Assignment: Please give back, word for word, only the lines starting at the one containing "Potentials or basis: VASP" and ending at the one containing "Caveat: the PAW" within the material below.

Raw data:
--------------------

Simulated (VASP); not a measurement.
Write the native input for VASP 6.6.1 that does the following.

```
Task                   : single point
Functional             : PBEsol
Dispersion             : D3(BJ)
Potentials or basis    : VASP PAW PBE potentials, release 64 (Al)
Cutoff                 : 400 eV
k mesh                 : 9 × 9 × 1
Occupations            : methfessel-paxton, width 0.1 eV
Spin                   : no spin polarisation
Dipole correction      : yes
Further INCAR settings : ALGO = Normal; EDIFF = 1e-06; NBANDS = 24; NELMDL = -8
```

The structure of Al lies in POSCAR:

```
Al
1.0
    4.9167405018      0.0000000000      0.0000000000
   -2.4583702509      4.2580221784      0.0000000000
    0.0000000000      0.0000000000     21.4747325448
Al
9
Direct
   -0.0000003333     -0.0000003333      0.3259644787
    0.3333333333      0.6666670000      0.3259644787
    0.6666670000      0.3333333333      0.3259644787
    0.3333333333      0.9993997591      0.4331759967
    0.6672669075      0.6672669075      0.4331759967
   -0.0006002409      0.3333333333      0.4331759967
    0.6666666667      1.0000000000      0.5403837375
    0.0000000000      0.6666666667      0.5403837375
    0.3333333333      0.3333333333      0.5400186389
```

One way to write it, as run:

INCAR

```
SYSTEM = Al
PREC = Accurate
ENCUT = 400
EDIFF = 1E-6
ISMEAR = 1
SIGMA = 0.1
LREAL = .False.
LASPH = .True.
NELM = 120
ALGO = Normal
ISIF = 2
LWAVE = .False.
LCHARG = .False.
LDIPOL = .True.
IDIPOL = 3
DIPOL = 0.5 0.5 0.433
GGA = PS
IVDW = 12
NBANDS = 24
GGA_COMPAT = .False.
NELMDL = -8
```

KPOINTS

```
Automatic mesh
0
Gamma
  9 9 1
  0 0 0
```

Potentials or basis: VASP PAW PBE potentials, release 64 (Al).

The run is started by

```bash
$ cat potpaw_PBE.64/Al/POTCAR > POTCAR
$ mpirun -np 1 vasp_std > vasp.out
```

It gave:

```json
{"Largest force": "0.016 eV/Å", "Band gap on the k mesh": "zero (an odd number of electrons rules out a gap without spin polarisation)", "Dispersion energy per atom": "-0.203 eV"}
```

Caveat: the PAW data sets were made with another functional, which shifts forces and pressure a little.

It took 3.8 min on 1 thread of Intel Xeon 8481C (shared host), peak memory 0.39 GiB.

--------------------

Exercise output:
Potentials or basis: VASP PAW PBE potentials, release 64 (Al).

The run is started by

```bash
$ cat potpaw_PBE.64/Al/POTCAR > POTCAR
$ mpirun -np 1 vasp_std > vasp.out
```

It gave:

```json
{"Largest force": "0.016 eV/Å", "Band gap on the k mesh": "zero (an odd number of electrons rules out a gap without spin polarisation)", "Dispersion energy per atom": "-0.203 eV"}
```

Caveat: the PAW data sets were made with another functional, which shifts forces and pressure a little.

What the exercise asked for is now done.